++++ Data shown
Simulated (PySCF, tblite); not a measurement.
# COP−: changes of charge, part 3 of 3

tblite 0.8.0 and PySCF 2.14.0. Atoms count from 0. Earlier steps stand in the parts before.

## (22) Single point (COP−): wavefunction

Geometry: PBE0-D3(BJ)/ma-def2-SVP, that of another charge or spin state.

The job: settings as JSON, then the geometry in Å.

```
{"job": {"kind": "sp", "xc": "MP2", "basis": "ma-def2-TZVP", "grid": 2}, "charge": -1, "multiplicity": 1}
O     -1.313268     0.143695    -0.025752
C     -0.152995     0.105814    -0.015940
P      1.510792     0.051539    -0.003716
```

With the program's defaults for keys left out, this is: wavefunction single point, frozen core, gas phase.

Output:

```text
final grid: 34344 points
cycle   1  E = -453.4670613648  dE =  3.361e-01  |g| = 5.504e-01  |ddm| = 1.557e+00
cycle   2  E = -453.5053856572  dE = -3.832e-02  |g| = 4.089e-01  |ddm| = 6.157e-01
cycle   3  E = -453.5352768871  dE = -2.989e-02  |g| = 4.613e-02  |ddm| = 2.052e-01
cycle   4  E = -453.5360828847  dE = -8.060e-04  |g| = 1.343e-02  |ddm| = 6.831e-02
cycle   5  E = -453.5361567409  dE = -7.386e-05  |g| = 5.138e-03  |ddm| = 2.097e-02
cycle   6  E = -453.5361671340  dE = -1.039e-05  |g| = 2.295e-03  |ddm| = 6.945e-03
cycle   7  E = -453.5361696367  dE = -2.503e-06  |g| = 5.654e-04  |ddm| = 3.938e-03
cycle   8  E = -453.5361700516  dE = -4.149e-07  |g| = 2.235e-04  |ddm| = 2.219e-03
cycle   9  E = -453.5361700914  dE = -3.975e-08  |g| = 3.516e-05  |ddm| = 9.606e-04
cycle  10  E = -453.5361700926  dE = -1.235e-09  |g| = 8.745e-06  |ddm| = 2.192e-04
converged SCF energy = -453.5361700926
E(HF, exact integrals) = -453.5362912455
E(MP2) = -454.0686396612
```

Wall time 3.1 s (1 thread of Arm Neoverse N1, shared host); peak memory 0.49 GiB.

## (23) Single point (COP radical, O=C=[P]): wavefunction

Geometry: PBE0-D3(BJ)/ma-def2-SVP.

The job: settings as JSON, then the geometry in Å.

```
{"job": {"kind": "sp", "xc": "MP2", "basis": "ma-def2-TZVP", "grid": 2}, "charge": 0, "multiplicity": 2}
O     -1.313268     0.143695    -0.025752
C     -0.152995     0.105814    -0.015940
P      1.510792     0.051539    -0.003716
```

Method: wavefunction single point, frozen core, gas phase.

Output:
++++++++

Required action | Reproducing the whole listing above is not the task. Copy exactly only the lines from the one with "Geometry: PBE0-D3(BJ)/ma-def2-SVP." to the one with "Method: wavefunction single", both kept.

Your response |
Geometry: PBE0-D3(BJ)/ma-def2-SVP.

The job: settings as JSON, then the geometry in Å.

```
{"job": {"kind": "sp", "xc": "MP2", "basis": "ma-def2-TZVP", "grid": 2}, "charge": 0, "multiplicity": 2}
O     -1.313268     0.143695    -0.025752
C     -0.152995     0.105814    -0.015940
P      1.510792     0.051539    -0.003716
```

Method: wavefunction single point, frozen core, gas phase.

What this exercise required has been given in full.